[Work order] Without a single alteration, write the listing out again.

[Provided information]
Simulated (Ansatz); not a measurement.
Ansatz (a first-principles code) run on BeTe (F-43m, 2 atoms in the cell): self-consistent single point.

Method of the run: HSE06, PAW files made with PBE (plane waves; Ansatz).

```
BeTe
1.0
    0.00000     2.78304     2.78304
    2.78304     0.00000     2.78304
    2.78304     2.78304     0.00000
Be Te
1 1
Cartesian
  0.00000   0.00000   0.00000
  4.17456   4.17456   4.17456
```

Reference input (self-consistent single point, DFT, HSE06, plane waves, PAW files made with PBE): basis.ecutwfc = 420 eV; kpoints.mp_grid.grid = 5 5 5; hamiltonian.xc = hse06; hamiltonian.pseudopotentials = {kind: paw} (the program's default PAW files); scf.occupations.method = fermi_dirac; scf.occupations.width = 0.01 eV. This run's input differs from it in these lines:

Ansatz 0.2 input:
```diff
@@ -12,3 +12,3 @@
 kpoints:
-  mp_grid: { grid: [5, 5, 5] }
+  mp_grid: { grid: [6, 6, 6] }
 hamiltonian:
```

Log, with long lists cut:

[Task output]
Simulated (Ansatz); not a measurement.
Ansatz (a first-principles code) run on BeTe (F-43m, 2 atoms in the cell): self-consistent single point.

Method of the run: HSE06, PAW files made with PBE (plane waves; Ansatz).

```
BeTe
1.0
    0.00000     2.78304     2.78304
    2.78304     0.00000     2.78304
    2.78304     2.78304     0.00000
Be Te
1 1
Cartesian
  0.00000   0.00000   0.00000
  4.17456   4.17456   4.17456
```

Reference input (self-consistent single point, DFT, HSE06, plane waves, PAW files made with PBE): basis.ecutwfc = 420 eV; kpoints.mp_grid.grid = 5 5 5; hamiltonian.xc = hse06; hamiltonian.pseudopotentials = {kind: paw} (the program's default PAW files); scf.occupations.method = fermi_dirac; scf.occupations.width = 0.01 eV. This run's input differs from it in these lines:

Ansatz 0.2 input:
```diff
@@ -12,3 +12,3 @@
 kpoints:
-  mp_grid: { grid: [5, 5, 5] }
+  mp_grid: { grid: [6, 6, 6] }
 hamiltonian:
```

Log, with long lists cut:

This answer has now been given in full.